ACTIVITY | Print out every record below, exactly as written.

.....
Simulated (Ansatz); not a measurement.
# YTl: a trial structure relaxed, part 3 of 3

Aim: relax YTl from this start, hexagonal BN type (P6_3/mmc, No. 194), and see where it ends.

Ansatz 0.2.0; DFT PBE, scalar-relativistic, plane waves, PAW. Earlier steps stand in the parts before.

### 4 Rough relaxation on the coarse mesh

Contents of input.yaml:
.....

ANSWER BOX |
Simulated (Ansatz); not a measurement.
# YTl: a trial structure relaxed, part 3 of 3

Aim: relax YTl from this start, hexagonal BN type (P6_3/mmc, No. 194), and see where it ends.

Ansatz 0.2.0; DFT PBE, scalar-relativistic, plane waves, PAW. Earlier steps stand in the parts before.

### 4 Rough relaxation on the coarse mesh

Contents of input.yaml:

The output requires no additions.